☆ ☆ ☆
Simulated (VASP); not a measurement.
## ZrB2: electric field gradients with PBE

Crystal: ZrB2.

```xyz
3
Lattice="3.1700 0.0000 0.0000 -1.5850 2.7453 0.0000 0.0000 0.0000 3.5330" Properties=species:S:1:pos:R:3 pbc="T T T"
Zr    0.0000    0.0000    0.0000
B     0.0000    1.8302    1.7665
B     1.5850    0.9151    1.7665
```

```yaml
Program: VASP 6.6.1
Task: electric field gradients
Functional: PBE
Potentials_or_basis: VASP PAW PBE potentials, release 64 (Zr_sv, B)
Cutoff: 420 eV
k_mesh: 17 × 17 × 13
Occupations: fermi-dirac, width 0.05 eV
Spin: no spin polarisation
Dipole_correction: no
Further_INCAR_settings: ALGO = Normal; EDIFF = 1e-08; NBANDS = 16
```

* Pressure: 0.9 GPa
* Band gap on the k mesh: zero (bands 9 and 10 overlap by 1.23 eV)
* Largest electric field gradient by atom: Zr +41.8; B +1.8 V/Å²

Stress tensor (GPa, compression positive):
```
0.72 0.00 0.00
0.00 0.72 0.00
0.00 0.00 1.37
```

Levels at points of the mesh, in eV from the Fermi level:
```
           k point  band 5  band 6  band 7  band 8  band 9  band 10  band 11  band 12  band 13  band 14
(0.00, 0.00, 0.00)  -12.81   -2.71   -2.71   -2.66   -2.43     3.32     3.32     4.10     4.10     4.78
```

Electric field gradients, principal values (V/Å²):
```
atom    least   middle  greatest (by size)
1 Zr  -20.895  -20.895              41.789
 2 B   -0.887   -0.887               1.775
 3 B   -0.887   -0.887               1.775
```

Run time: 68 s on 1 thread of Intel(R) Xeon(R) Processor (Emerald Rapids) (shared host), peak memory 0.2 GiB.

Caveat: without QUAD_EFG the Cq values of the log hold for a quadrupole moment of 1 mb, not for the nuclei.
☆ ☆ ☆

# Work request
Only the lines from the start of the listing through the line with "Run time: 68" should be repeated, each exactly as it stands.

# Reply
Simulated (VASP); not a measurement.
## ZrB2: electric field gradients with PBE

Crystal: ZrB2.

```xyz
3
Lattice="3.1700 0.0000 0.0000 -1.5850 2.7453 0.0000 0.0000 0.0000 3.5330" Properties=species:S:1:pos:R:3 pbc="T T T"
Zr    0.0000    0.0000    0.0000
B     0.0000    1.8302    1.7665
B     1.5850    0.9151    1.7665
```

```yaml
Program: VASP 6.6.1
Task: electric field gradients
Functional: PBE
Potentials_or_basis: VASP PAW PBE potentials, release 64 (Zr_sv, B)
Cutoff: 420 eV
k_mesh: 17 × 17 × 13
Occupations: fermi-dirac, width 0.05 eV
Spin: no spin polarisation
Dipole_correction: no
Further_INCAR_settings: ALGO = Normal; EDIFF = 1e-08; NBANDS = 16
```

* Pressure: 0.9 GPa
* Band gap on the k mesh: zero (bands 9 and 10 overlap by 1.23 eV)
* Largest electric field gradient by atom: Zr +41.8; B +1.8 V/Å²

Stress tensor (GPa, compression positive):
```
0.72 0.00 0.00
0.00 0.72 0.00
0.00 0.00 1.37
```

Levels at points of the mesh, in eV from the Fermi level:
```
           k point  band 5  band 6  band 7  band 8  band 9  band 10  band 11  band 12  band 13  band 14
(0.00, 0.00, 0.00)  -12.81   -2.71   -2.71   -2.66   -2.43     3.32     3.32     4.10     4.10     4.78
```

Electric field gradients, principal values (V/Å²):
```
atom    least   middle  greatest (by size)
1 Zr  -20.895  -20.895              41.789
 2 B   -0.887   -0.887               1.775
 3 B   -0.887   -0.887               1.775
```

Run time: 68 s on 1 thread of Intel(R) Xeon(R) Processor (Emerald Rapids) (shared host), peak memory 0.2 GiB.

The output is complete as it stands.